** Requirement **
With every line kept intact, print the entries that appear below.

---------------
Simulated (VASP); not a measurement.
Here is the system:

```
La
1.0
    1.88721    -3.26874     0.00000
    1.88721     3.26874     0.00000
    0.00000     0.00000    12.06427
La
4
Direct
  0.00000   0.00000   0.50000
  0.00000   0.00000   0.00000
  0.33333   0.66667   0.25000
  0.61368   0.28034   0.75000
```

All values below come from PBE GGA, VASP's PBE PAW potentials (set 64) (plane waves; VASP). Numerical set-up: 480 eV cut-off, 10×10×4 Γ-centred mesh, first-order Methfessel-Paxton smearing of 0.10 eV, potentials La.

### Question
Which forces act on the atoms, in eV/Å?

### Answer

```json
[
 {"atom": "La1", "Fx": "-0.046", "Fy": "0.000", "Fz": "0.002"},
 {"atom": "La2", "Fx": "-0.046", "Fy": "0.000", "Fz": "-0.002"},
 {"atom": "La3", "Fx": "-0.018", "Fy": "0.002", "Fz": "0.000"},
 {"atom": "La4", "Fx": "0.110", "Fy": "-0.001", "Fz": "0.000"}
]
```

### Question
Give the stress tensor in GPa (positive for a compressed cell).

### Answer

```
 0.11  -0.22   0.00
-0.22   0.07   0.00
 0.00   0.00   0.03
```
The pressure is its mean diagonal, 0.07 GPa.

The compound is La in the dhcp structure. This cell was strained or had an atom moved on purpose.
---------------

** Answer box **
Simulated (VASP); not a measurement.
Here is the system:

```
La
1.0
    1.88721    -3.26874     0.00000
    1.88721     3.26874     0.00000
    0.00000     0.00000    12.06427
La
4
Direct
  0.00000   0.00000   0.50000
  0.00000   0.00000   0.00000
  0.33333   0.66667   0.25000
  0.61368   0.28034   0.75000
```

All values below come from PBE GGA, VASP's PBE PAW potentials (set 64) (plane waves; VASP). Numerical set-up: 480 eV cut-off, 10×10×4 Γ-centred mesh, first-order Methfessel-Paxton smearing of 0.10 eV, potentials La.

### Question
Which forces act on the atoms, in eV/Å?

### Answer

```json
[
 {"atom": "La1", "Fx": "-0.046", "Fy": "0.000", "Fz": "0.002"},
 {"atom": "La2", "Fx": "-0.046", "Fy": "0.000", "Fz": "-0.002"},
 {"atom": "La3", "Fx": "-0.018", "Fy": "0.002", "Fz": "0.000"},
 {"atom": "La4", "Fx": "0.110", "Fy": "-0.001", "Fz": "0.000"}
]
```

### Question
Give the stress tensor in GPa (positive for a compressed cell).

### Answer

```
 0.11  -0.22   0.00
-0.22   0.07   0.00
 0.00   0.00   0.03
```
The pressure is its mean diagonal, 0.07 GPa.

The compound is La in the dhcp structure. This cell was strained or had an atom moved on purpose.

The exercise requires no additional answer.